* DATA SECTION
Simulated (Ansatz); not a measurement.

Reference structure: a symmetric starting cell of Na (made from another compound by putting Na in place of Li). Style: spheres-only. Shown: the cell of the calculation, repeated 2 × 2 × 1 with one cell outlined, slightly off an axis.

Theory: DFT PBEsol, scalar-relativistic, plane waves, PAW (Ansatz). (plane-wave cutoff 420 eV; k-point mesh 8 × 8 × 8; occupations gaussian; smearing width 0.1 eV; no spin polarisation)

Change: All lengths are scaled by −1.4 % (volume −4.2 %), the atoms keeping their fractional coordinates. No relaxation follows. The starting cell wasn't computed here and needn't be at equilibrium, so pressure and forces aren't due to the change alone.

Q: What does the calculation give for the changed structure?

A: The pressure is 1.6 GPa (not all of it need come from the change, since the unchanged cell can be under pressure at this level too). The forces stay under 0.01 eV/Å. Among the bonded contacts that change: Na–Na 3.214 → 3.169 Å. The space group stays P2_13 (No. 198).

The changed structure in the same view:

* ASSIGNED TASK
Up to and including the line with "Q: What does", repeat the entries exactly, beginning at their first line.

* WRITTEN REPLY
Simulated (Ansatz); not a measurement.

Reference structure: a symmetric starting cell of Na (made from another compound by putting Na in place of Li). Style: spheres-only. Shown: the cell of the calculation, repeated 2 × 2 × 1 with one cell outlined, slightly off an axis.

Theory: DFT PBEsol, scalar-relativistic, plane waves, PAW (Ansatz). (plane-wave cutoff 420 eV; k-point mesh 8 × 8 × 8; occupations gaussian; smearing width 0.1 eV; no spin polarisation)

Change: All lengths are scaled by −1.4 % (volume −4.2 %), the atoms keeping their fractional coordinates. No relaxation follows. The starting cell wasn't computed here and needn't be at equilibrium, so pressure and forces aren't due to the change alone.

Q: What does the calculation give for the changed structure?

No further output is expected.